^^^^^^^^

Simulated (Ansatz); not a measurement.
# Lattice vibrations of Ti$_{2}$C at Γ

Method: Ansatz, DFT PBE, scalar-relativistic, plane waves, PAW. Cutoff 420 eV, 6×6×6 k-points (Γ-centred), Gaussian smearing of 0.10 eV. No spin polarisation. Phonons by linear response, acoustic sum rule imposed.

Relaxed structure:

^^^^^^^^

## ASSIGNED TASK:
Repeat all the entries exactly as given.

## TASK OUTPUT:
Simulated (Ansatz); not a measurement.
# Lattice vibrations of Ti$_{2}$C at Γ

Method: Ansatz, DFT PBE, scalar-relativistic, plane waves, PAW. Cutoff 420 eV, 6×6×6 k-points (Γ-centred), Gaussian smearing of 0.10 eV. No spin polarisation. Phonons by linear response, acoustic sum rule imposed.

Relaxed structure:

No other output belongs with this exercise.